__Work request__
Each record should be retyped word for word.

---*---
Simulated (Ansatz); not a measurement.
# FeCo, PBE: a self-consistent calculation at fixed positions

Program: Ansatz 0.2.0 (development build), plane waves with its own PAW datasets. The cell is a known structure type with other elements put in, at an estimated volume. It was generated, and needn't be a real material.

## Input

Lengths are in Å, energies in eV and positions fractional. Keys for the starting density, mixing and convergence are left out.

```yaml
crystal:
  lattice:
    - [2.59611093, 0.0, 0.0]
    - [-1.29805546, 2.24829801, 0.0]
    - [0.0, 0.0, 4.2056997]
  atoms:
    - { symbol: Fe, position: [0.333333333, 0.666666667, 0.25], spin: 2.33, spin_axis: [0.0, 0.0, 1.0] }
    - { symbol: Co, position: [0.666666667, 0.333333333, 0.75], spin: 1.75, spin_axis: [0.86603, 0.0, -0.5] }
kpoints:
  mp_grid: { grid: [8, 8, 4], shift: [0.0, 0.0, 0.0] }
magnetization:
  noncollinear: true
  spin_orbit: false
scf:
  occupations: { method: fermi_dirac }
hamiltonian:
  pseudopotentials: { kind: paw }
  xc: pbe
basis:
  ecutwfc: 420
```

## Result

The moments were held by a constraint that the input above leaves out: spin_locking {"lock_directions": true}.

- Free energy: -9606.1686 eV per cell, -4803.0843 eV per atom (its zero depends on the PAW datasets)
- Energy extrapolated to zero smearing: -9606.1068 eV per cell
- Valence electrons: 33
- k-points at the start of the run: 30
---*---

__Task solution__
Simulated (Ansatz); not a measurement.
# FeCo, PBE: a self-consistent calculation at fixed positions

Program: Ansatz 0.2.0 (development build), plane waves with its own PAW datasets. The cell is a known structure type with other elements put in, at an estimated volume. It was generated, and needn't be a real material.

## Input

Lengths are in Å, energies in eV and positions fractional. Keys for the starting density, mixing and convergence are left out.

```yaml
crystal:
  lattice:
    - [2.59611093, 0.0, 0.0]
    - [-1.29805546, 2.24829801, 0.0]
    - [0.0, 0.0, 4.2056997]
  atoms:
    - { symbol: Fe, position: [0.333333333, 0.666666667, 0.25], spin: 2.33, spin_axis: [0.0, 0.0, 1.0] }
    - { symbol: Co, position: [0.666666667, 0.333333333, 0.75], spin: 1.75, spin_axis: [0.86603, 0.0, -0.5] }
kpoints:
  mp_grid: { grid: [8, 8, 4], shift: [0.0, 0.0, 0.0] }
magnetization:
  noncollinear: true
  spin_orbit: false
scf:
  occupations: { method: fermi_dirac }
hamiltonian:
  pseudopotentials: { kind: paw }
  xc: pbe
basis:
  ecutwfc: 420
```

## Result

The moments were held by a constraint that the input above leaves out: spin_locking {"lock_directions": true}.

- Free energy: -9606.1686 eV per cell, -4803.0843 eV per atom (its zero depends on the PAW datasets)
- Energy extrapolated to zero smearing: -9606.1068 eV per cell
- Valence electrons: 33
- k-points at the start of the run: 30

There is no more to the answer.